_Data extracts:_
== Segment start ==

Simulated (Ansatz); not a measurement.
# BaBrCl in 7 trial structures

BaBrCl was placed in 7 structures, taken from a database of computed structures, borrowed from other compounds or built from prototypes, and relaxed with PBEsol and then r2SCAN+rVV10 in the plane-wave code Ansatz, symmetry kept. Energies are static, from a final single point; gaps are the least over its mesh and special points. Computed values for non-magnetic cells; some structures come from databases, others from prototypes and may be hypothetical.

== Segment end ==

_Brief:_ In full and without change, transcribe the data above.

_Exercise answer:_
Simulated (Ansatz); not a measurement.
# BaBrCl in 7 trial structures

BaBrCl was placed in 7 structures, taken from a database of computed structures, borrowed from other compounds or built from prototypes, and relaxed with PBEsol and then r2SCAN+rVV10 in the plane-wave code Ansatz, symmetry kept. Energies are static, from a final single point; gaps are the least over its mesh and special points. Computed values for non-magnetic cells; some structures come from databases, others from prototypes and may be hypothetical.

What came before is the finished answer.